BEGIN INFORMATION GIVEN

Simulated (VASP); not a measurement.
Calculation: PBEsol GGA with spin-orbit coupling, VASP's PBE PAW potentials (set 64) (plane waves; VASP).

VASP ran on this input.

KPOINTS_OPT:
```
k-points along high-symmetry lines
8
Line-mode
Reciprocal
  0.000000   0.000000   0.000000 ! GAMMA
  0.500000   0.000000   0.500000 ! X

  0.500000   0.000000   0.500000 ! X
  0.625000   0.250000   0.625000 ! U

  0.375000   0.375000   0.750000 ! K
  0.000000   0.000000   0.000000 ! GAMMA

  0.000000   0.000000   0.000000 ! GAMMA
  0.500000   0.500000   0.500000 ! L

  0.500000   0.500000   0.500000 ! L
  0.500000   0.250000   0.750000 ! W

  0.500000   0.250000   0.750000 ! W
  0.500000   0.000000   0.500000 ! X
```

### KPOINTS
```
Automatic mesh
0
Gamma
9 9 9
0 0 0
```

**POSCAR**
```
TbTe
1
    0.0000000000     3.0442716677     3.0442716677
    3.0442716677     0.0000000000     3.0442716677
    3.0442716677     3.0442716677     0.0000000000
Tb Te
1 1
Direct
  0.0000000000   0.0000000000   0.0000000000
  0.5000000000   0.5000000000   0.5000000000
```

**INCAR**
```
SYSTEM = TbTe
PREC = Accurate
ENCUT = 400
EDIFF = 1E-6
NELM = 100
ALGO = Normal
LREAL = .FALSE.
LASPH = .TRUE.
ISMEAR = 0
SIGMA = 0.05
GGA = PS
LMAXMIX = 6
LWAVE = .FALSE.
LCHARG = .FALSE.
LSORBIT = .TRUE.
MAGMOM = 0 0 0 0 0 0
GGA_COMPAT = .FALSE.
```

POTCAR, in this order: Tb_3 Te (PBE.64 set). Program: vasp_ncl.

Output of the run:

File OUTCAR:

END INFORMATION GIVEN

• [ASSIGNED TASK]: Nothing beyond the line containing "Output of the" is to be output; the lines above, from the first one onward to that line, are to be transcribed exactly.

• [EXERCISE OUTPUT]:
Simulated (VASP); not a measurement.
Calculation: PBEsol GGA with spin-orbit coupling, VASP's PBE PAW potentials (set 64) (plane waves; VASP).

VASP ran on this input.

KPOINTS_OPT:
```
k-points along high-symmetry lines
8
Line-mode
Reciprocal
  0.000000   0.000000   0.000000 ! GAMMA
  0.500000   0.000000   0.500000 ! X

  0.500000   0.000000   0.500000 ! X
  0.625000   0.250000   0.625000 ! U

  0.375000   0.375000   0.750000 ! K
  0.000000   0.000000   0.000000 ! GAMMA

  0.000000   0.000000   0.000000 ! GAMMA
  0.500000   0.500000   0.500000 ! L

  0.500000   0.500000   0.500000 ! L
  0.500000   0.250000   0.750000 ! W

  0.500000   0.250000   0.750000 ! W
  0.500000   0.000000   0.500000 ! X
```

### KPOINTS
```
Automatic mesh
0
Gamma
9 9 9
0 0 0
```

**POSCAR**
```
TbTe
1
    0.0000000000     3.0442716677     3.0442716677
    3.0442716677     0.0000000000     3.0442716677
    3.0442716677     3.0442716677     0.0000000000
Tb Te
1 1
Direct
  0.0000000000   0.0000000000   0.0000000000
  0.5000000000   0.5000000000   0.5000000000
```

**INCAR**
```
SYSTEM = TbTe
PREC = Accurate
ENCUT = 400
EDIFF = 1E-6
NELM = 100
ALGO = Normal
LREAL = .FALSE.
LASPH = .TRUE.
ISMEAR = 0
SIGMA = 0.05
GGA = PS
LMAXMIX = 6
LWAVE = .FALSE.
LCHARG = .FALSE.
LSORBIT = .TRUE.
MAGMOM = 0 0 0 0 0 0
GGA_COMPAT = .FALSE.
```

POTCAR, in this order: Tb_3 Te (PBE.64 set). Program: vasp_ncl.

Output of the run:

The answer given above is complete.